**EXTRACTED MATERIAL:**
= = = =

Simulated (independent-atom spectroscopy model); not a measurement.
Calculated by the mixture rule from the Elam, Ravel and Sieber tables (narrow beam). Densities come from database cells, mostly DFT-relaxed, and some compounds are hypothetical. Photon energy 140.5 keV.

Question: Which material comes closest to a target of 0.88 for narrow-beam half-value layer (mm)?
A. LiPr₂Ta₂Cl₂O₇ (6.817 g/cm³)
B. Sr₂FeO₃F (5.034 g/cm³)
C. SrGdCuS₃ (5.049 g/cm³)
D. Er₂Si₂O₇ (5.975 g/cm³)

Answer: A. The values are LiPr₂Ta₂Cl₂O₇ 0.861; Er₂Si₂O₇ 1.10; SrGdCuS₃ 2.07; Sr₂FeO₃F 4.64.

= = = =

**REQUIREMENT:** Lines from the beginning of the data above through the line containing "D. Er₂Si₂O₇ (5.975 g/cm³)" are to be returned exactly, and no others.

**TASK RESPONSE:**
Simulated (independent-atom spectroscopy model); not a measurement.
Calculated by the mixture rule from the Elam, Ravel and Sieber tables (narrow beam). Densities come from database cells, mostly DFT-relaxed, and some compounds are hypothetical. Photon energy 140.5 keV.

Question: Which material comes closest to a target of 0.88 for narrow-beam half-value layer (mm)?
A. LiPr₂Ta₂Cl₂O₇ (6.817 g/cm³)
B. Sr₂FeO₃F (5.034 g/cm³)
C. SrGdCuS₃ (5.049 g/cm³)
D. Er₂Si₂O₇ (5.975 g/cm³)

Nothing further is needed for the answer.